Requirement
Each record below needs to be written out exactly as it reads.

── Records supplied ──

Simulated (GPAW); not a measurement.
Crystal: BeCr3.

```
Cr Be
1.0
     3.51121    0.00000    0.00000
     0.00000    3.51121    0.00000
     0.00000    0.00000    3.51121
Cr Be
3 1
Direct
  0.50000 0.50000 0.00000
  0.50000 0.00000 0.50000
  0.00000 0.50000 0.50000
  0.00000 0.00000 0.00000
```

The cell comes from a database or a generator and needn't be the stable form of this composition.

───

Problem solution
Simulated (GPAW); not a measurement.
Crystal: BeCr3.

```
Cr Be
1.0
     3.51121    0.00000    0.00000
     0.00000    3.51121    0.00000
     0.00000    0.00000    3.51121
Cr Be
3 1
Direct
  0.50000 0.50000 0.00000
  0.50000 0.00000 0.50000
  0.00000 0.50000 0.50000
  0.00000 0.00000 0.00000
```

The cell comes from a database or a generator and needn't be the stable form of this composition.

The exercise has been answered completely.